[RAW DATA]
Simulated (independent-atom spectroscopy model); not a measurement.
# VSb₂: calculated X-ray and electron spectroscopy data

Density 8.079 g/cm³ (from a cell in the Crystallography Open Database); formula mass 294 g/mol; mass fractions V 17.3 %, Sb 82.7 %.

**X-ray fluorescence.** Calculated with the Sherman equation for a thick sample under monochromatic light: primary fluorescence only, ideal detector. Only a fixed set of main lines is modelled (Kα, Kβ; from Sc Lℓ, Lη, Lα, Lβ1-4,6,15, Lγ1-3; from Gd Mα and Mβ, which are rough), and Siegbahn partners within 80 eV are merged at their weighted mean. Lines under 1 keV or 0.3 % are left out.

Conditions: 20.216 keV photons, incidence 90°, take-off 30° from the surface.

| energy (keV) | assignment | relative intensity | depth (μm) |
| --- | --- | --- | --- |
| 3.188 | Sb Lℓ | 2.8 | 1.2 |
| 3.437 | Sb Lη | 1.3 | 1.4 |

[WORK ITEM]
Print the records again in full, exactly as they appear above.

[TASK RESPONSE]
Simulated (independent-atom spectroscopy model); not a measurement.
# VSb₂: calculated X-ray and electron spectroscopy data

Density 8.079 g/cm³ (from a cell in the Crystallography Open Database); formula mass 294 g/mol; mass fractions V 17.3 %, Sb 82.7 %.

**X-ray fluorescence.** Calculated with the Sherman equation for a thick sample under monochromatic light: primary fluorescence only, ideal detector. Only a fixed set of main lines is modelled (Kα, Kβ; from Sc Lℓ, Lη, Lα, Lβ1-4,6,15, Lγ1-3; from Gd Mα and Mβ, which are rough), and Siegbahn partners within 80 eV are merged at their weighted mean. Lines under 1 keV or 0.3 % are left out.

Conditions: 20.216 keV photons, incidence 90°, take-off 30° from the surface.

| energy (keV) | assignment | relative intensity | depth (μm) |
| --- | --- | --- | --- |
| 3.188 | Sb Lℓ | 2.8 | 1.2 |
| 3.437 | Sb Lη | 1.3 | 1.4 |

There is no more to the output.